**Extracted material:**
◆ ◆ ◆ ◆ ◆ ◆ ◆

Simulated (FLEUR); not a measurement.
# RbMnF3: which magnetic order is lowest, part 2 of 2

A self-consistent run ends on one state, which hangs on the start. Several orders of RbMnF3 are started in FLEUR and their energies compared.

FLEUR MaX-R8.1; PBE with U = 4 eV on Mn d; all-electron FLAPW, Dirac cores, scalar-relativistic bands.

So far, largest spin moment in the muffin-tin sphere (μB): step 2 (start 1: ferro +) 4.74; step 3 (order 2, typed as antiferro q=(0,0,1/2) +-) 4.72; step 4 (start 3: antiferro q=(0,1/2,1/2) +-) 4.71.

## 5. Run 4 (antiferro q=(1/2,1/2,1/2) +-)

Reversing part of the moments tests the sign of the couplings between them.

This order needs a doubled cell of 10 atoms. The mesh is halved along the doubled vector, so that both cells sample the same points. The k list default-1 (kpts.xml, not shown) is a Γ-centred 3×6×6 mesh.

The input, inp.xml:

◆ ◆ ◆ ◆ ◆ ◆ ◆

**Work task:**
Nothing should appear in the answer except the lines above from the line with "# RbMnF3: which" through the line with "A self-consistent run", both included, written out exactly.

**Worked solution:**
# RbMnF3: which magnetic order is lowest, part 2 of 2

A self-consistent run ends on one state, which hangs on the start. Several orders of RbMnF3 are started in FLEUR and their energies compared.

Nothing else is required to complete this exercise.